__Provided material__
%%

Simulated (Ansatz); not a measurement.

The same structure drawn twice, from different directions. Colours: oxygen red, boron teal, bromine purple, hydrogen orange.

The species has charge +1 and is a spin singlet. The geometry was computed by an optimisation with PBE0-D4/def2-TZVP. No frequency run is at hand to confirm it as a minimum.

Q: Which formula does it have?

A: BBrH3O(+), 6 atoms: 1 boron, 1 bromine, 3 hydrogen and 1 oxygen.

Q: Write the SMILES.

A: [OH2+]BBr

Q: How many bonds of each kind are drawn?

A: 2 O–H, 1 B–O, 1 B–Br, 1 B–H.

%%

__Work order__
With the first line of the material as the start and the line containing "Q: How many bonds of each kind are drawn?" as the end, repeat that span exactly and add nothing.

__Task result__
Simulated (Ansatz); not a measurement.

The same structure drawn twice, from different directions. Colours: oxygen red, boron teal, bromine purple, hydrogen orange.

The species has charge +1 and is a spin singlet. The geometry was computed by an optimisation with PBE0-D4/def2-TZVP. No frequency run is at hand to confirm it as a minimum.

Q: Which formula does it have?

A: BBrH3O(+), 6 atoms: 1 boron, 1 bromine, 3 hydrogen and 1 oxygen.

Q: Write the SMILES.

A: [OH2+]BBr

Q: How many bonds of each kind are drawn?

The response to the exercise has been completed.